__Task item__
Below are records; please set down exactly the lines from the first through the one containing "Born–Oppenheimer molecular dynamics".

******

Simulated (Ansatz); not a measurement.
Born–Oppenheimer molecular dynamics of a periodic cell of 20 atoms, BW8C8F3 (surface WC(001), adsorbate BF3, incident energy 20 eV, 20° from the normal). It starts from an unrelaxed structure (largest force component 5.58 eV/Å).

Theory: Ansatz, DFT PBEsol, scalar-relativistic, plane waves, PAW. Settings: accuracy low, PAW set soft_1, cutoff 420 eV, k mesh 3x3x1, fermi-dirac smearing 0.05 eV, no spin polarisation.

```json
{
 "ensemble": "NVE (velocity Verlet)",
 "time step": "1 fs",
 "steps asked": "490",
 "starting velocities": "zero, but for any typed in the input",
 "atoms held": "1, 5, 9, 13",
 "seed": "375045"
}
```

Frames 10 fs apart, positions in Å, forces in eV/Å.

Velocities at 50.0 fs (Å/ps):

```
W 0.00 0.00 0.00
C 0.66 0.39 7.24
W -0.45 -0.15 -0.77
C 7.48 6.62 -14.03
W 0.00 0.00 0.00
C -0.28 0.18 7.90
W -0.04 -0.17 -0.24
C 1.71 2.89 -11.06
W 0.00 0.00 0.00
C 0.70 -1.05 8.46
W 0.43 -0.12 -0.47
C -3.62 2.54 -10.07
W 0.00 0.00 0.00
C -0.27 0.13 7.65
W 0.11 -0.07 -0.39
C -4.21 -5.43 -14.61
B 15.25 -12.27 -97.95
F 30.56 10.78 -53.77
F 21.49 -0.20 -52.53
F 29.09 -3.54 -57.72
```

******

__Reply__
Simulated (Ansatz); not a measurement.
Born–Oppenheimer molecular dynamics of a periodic cell of 20 atoms, BW8C8F3 (surface WC(001), adsorbate BF3, incident energy 20 eV, 20° from the normal). It starts from an unrelaxed structure (largest force component 5.58 eV/Å).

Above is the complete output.